(Listed entries Opens)

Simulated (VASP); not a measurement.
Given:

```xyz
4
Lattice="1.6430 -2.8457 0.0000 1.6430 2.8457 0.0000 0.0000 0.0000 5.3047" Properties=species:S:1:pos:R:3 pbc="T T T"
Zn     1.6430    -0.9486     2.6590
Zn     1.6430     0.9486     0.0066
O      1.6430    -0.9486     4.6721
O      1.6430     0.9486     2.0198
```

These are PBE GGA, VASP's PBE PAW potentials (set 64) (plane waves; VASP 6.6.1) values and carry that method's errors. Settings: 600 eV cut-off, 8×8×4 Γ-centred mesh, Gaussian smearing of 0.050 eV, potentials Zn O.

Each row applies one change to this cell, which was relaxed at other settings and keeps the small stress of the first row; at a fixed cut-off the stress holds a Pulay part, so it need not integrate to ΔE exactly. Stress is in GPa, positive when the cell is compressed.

(Listed entries Closes)

Work request
Output all of the records above unchanged.

Response box
Simulated (VASP); not a measurement.
Given:

```xyz
4
Lattice="1.6430 -2.8457 0.0000 1.6430 2.8457 0.0000 0.0000 0.0000 5.3047" Properties=species:S:1:pos:R:3 pbc="T T T"
Zn     1.6430    -0.9486     2.6590
Zn     1.6430     0.9486     0.0066
O      1.6430    -0.9486     4.6721
O      1.6430     0.9486     2.0198
```

These are PBE GGA, VASP's PBE PAW potentials (set 64) (plane waves; VASP 6.6.1) values and carry that method's errors. Settings: 600 eV cut-off, 8×8×4 Γ-centred mesh, Gaussian smearing of 0.050 eV, potentials Zn O.

Each row applies one change to this cell, which was relaxed at other settings and keeps the small stress of the first row; at a fixed cut-off the stress holds a Pulay part, so it need not integrate to ΔE exactly. Stress is in GPa, positive when the cell is compressed.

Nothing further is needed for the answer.